- Opening Delimiter -
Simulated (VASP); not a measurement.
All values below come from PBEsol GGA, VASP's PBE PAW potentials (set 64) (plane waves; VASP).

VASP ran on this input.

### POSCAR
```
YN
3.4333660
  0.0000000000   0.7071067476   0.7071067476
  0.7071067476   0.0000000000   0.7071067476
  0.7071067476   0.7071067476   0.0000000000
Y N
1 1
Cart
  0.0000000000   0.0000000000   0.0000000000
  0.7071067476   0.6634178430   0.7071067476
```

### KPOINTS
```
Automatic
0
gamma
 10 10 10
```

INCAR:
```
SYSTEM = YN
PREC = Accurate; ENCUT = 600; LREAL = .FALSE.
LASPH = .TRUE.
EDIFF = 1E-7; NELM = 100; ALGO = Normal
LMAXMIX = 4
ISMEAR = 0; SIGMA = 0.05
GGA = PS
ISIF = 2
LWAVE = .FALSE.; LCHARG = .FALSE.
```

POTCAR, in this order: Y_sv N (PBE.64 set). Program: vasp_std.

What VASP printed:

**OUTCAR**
- Closing Delimiter -

__Exercise__: Your answer should consist of the material above, written out word for word.

__Written answer__:
Simulated (VASP); not a measurement.
All values below come from PBEsol GGA, VASP's PBE PAW potentials (set 64) (plane waves; VASP).

VASP ran on this input.

### POSCAR
```
YN
3.4333660
  0.0000000000   0.7071067476   0.7071067476
  0.7071067476   0.0000000000   0.7071067476
  0.7071067476   0.7071067476   0.0000000000
Y N
1 1
Cart
  0.0000000000   0.0000000000   0.0000000000
  0.7071067476   0.6634178430   0.7071067476
```

### KPOINTS
```
Automatic
0
gamma
 10 10 10
```

INCAR:
```
SYSTEM = YN
PREC = Accurate; ENCUT = 600; LREAL = .FALSE.
LASPH = .TRUE.
EDIFF = 1E-7; NELM = 100; ALGO = Normal
LMAXMIX = 4
ISMEAR = 0; SIGMA = 0.05
GGA = PS
ISIF = 2
LWAVE = .FALSE.; LCHARG = .FALSE.
```

POTCAR, in this order: Y_sv N (PBE.64 set). Program: vasp_std.

What VASP printed:

**OUTCAR**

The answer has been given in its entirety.